Requirement
Give back the whole listing below exactly.

Data supplied
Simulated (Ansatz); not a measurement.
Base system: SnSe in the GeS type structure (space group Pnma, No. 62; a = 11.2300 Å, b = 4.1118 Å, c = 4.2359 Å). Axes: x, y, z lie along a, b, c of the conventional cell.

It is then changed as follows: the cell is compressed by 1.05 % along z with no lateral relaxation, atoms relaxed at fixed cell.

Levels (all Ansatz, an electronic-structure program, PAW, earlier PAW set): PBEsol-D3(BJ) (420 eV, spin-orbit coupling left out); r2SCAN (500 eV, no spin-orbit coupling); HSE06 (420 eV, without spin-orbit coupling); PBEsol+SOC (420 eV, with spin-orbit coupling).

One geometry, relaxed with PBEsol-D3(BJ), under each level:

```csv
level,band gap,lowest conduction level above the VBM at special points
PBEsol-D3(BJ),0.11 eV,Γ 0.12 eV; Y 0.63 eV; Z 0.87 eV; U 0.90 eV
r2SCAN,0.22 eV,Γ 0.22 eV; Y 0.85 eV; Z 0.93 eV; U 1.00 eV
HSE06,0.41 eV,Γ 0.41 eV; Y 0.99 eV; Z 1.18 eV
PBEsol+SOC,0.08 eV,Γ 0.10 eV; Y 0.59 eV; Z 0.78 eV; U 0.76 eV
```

Problem solution
Simulated (Ansatz); not a measurement.
Base system: SnSe in the GeS type structure (space group Pnma, No. 62; a = 11.2300 Å, b = 4.1118 Å, c = 4.2359 Å). Axes: x, y, z lie along a, b, c of the conventional cell.

It is then changed as follows: the cell is compressed by 1.05 % along z with no lateral relaxation, atoms relaxed at fixed cell.

Levels (all Ansatz, an electronic-structure program, PAW, earlier PAW set): PBEsol-D3(BJ) (420 eV, spin-orbit coupling left out); r2SCAN (500 eV, no spin-orbit coupling); HSE06 (420 eV, without spin-orbit coupling); PBEsol+SOC (420 eV, with spin-orbit coupling).

One geometry, relaxed with PBEsol-D3(BJ), under each level:

```csv
level,band gap,lowest conduction level above the VBM at special points
PBEsol-D3(BJ),0.11 eV,Γ 0.12 eV; Y 0.63 eV; Z 0.87 eV; U 0.90 eV
r2SCAN,0.22 eV,Γ 0.22 eV; Y 0.85 eV; Z 0.93 eV; U 1.00 eV
HSE06,0.41 eV,Γ 0.41 eV; Y 0.99 eV; Z 1.18 eV
PBEsol+SOC,0.08 eV,Γ 0.10 eV; Y 0.59 eV; Z 0.78 eV; U 0.76 eV
```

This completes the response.